══ Material provided ══

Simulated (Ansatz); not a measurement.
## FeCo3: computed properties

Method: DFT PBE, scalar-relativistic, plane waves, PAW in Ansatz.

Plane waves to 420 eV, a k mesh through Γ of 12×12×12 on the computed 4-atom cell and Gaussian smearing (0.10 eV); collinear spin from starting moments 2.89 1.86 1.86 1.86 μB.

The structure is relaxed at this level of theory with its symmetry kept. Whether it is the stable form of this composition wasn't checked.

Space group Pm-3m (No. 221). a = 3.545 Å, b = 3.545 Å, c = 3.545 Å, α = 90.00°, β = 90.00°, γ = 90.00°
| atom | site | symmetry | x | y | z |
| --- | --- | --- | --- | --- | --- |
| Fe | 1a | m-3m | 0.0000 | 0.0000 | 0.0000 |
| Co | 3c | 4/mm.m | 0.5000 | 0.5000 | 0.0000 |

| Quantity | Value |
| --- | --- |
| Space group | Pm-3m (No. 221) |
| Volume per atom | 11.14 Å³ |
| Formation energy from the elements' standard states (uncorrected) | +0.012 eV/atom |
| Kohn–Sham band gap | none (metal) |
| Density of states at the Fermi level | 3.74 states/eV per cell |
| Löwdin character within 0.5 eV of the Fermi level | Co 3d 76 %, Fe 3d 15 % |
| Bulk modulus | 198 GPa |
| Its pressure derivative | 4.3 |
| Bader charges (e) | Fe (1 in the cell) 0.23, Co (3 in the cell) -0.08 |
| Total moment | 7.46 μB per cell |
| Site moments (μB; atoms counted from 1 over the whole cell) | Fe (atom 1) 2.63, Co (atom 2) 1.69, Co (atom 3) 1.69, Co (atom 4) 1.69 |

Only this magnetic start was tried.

═══

Task item:
Please print the lines from the start of the records up to and including the line with "(atom 4) 1.69 |", copying each one exactly and leaving out the rest.

Result:
Simulated (Ansatz); not a measurement.
## FeCo3: computed properties

Method: DFT PBE, scalar-relativistic, plane waves, PAW in Ansatz.

Plane waves to 420 eV, a k mesh through Γ of 12×12×12 on the computed 4-atom cell and Gaussian smearing (0.10 eV); collinear spin from starting moments 2.89 1.86 1.86 1.86 μB.

The structure is relaxed at this level of theory with its symmetry kept. Whether it is the stable form of this composition wasn't checked.

Space group Pm-3m (No. 221). a = 3.545 Å, b = 3.545 Å, c = 3.545 Å, α = 90.00°, β = 90.00°, γ = 90.00°
| atom | site | symmetry | x | y | z |
| --- | --- | --- | --- | --- | --- |
| Fe | 1a | m-3m | 0.0000 | 0.0000 | 0.0000 |
| Co | 3c | 4/mm.m | 0.5000 | 0.5000 | 0.0000 |

| Quantity | Value |
| --- | --- |
| Space group | Pm-3m (No. 221) |
| Volume per atom | 11.14 Å³ |
| Formation energy from the elements' standard states (uncorrected) | +0.012 eV/atom |
| Kohn–Sham band gap | none (metal) |
| Density of states at the Fermi level | 3.74 states/eV per cell |
| Löwdin character within 0.5 eV of the Fermi level | Co 3d 76 %, Fe 3d 15 % |
| Bulk modulus | 198 GPa |
| Its pressure derivative | 4.3 |
| Bader charges (e) | Fe (1 in the cell) 0.23, Co (3 in the cell) -0.08 |
| Total moment | 7.46 μB per cell |
| Site moments (μB; atoms counted from 1 over the whole cell) | Fe (atom 1) 2.63, Co (atom 2) 1.69, Co (atom 3) 1.69, Co (atom 4) 1.69 |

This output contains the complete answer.